### Brief
For the records that follow, please set down exactly the lines between the one holding "# Relaxation around" and the one holding "Left: the surroundings", inclusive, and only those.

### Extracted material
┌────────
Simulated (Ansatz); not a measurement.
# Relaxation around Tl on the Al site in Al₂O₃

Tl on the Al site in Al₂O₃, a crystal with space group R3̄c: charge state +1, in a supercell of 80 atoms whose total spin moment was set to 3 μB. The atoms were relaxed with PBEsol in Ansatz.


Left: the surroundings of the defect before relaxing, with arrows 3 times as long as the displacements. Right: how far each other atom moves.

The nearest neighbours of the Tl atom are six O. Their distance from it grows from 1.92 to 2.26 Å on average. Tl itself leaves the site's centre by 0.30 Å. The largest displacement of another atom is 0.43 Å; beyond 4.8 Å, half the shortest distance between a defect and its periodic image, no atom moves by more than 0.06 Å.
└────────

### Result
# Relaxation around Tl on the Al site in Al₂O₃

Tl on the Al site in Al₂O₃, a crystal with space group R3̄c: charge state +1, in a supercell of 80 atoms whose total spin moment was set to 3 μB. The atoms were relaxed with PBEsol in Ansatz.


Left: the surroundings of the defect before relaxing, with arrows 3 times as long as the displacements. Right: how far each other atom moves.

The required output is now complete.